---- EXCERPTED RECORDS
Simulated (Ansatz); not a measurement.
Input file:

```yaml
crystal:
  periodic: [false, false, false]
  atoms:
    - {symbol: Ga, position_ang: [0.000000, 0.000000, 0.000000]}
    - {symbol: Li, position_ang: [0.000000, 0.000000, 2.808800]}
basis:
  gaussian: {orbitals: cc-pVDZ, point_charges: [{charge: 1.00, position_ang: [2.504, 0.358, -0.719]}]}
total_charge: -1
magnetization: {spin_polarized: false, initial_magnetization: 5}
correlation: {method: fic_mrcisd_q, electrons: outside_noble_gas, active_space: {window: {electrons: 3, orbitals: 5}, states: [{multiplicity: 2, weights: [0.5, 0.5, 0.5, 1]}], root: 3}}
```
--------

_REQUIREMENT_
Transcribe the material exactly, so that no line is lost or altered.

_TASK ANSWER_
Simulated (Ansatz); not a measurement.
Input file:

```yaml
crystal:
  periodic: [false, false, false]
  atoms:
    - {symbol: Ga, position_ang: [0.000000, 0.000000, 0.000000]}
    - {symbol: Li, position_ang: [0.000000, 0.000000, 2.808800]}
basis:
  gaussian: {orbitals: cc-pVDZ, point_charges: [{charge: 1.00, position_ang: [2.504, 0.358, -0.719]}]}
total_charge: -1
magnetization: {spin_polarized: false, initial_magnetization: 5}
correlation: {method: fic_mrcisd_q, electrons: outside_noble_gas, active_space: {window: {electrons: 3, orbitals: 5}, states: [{multiplicity: 2, weights: [0.5, 0.5, 0.5, 1]}], root: 3}}
```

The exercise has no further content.